=-=-=

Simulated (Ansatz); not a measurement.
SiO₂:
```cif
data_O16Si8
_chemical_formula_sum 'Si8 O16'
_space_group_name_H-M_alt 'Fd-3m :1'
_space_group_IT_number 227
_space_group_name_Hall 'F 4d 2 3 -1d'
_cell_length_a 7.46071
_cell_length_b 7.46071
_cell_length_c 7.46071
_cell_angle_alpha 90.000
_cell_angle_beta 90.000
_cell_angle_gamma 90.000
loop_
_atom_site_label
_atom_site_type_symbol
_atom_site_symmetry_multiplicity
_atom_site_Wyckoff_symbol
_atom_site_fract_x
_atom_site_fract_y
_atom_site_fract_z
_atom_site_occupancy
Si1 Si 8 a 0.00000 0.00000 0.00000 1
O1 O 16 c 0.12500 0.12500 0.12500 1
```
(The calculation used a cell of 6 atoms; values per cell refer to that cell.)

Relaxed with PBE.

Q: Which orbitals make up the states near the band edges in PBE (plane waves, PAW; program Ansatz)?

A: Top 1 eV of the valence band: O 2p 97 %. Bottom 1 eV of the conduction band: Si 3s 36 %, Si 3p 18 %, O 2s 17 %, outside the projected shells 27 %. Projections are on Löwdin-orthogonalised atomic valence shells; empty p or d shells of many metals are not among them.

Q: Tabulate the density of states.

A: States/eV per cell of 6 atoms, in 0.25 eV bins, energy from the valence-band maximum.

=-=-=

=== Work order ===
Transcribe all records exactly as written.

=== Written answer ===
Simulated (Ansatz); not a measurement.
SiO₂:
```cif
data_O16Si8
_chemical_formula_sum 'Si8 O16'
_space_group_name_H-M_alt 'Fd-3m :1'
_space_group_IT_number 227
_space_group_name_Hall 'F 4d 2 3 -1d'
_cell_length_a 7.46071
_cell_length_b 7.46071
_cell_length_c 7.46071
_cell_angle_alpha 90.000
_cell_angle_beta 90.000
_cell_angle_gamma 90.000
loop_
_atom_site_label
_atom_site_type_symbol
_atom_site_symmetry_multiplicity
_atom_site_Wyckoff_symbol
_atom_site_fract_x
_atom_site_fract_y
_atom_site_fract_z
_atom_site_occupancy
Si1 Si 8 a 0.00000 0.00000 0.00000 1
O1 O 16 c 0.12500 0.12500 0.12500 1
```
(The calculation used a cell of 6 atoms; values per cell refer to that cell.)

Relaxed with PBE.

Q: Which orbitals make up the states near the band edges in PBE (plane waves, PAW; program Ansatz)?

A: Top 1 eV of the valence band: O 2p 97 %. Bottom 1 eV of the conduction band: Si 3s 36 %, Si 3p 18 %, O 2s 17 %, outside the projected shells 27 %. Projections are on Löwdin-orthogonalised atomic valence shells; empty p or d shells of many metals are not among them.

Q: Tabulate the density of states.

A: States/eV per cell of 6 atoms, in 0.25 eV bins, energy from the valence-band maximum.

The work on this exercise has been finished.